INFORMATION SHOWN:
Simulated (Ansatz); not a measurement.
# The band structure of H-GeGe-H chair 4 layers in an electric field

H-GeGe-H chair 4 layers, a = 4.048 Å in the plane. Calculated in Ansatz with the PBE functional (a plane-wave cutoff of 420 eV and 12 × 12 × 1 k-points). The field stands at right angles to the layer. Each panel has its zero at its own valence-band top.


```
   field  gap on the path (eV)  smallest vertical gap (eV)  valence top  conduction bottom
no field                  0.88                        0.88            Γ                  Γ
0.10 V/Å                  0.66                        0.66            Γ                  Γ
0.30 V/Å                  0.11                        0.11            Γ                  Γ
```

WORK ITEM: Transcribe the records exactly as they appear.

RESPONSE AREA:
Simulated (Ansatz); not a measurement.
# The band structure of H-GeGe-H chair 4 layers in an electric field

H-GeGe-H chair 4 layers, a = 4.048 Å in the plane. Calculated in Ansatz with the PBE functional (a plane-wave cutoff of 420 eV and 12 × 12 × 1 k-points). The field stands at right angles to the layer. Each panel has its zero at its own valence-band top.


```
   field  gap on the path (eV)  smallest vertical gap (eV)  valence top  conduction bottom
no field                  0.88                        0.88            Γ                  Γ
0.10 V/Å                  0.66                        0.66            Γ                  Γ
0.30 V/Å                  0.11                        0.11            Γ                  Γ
```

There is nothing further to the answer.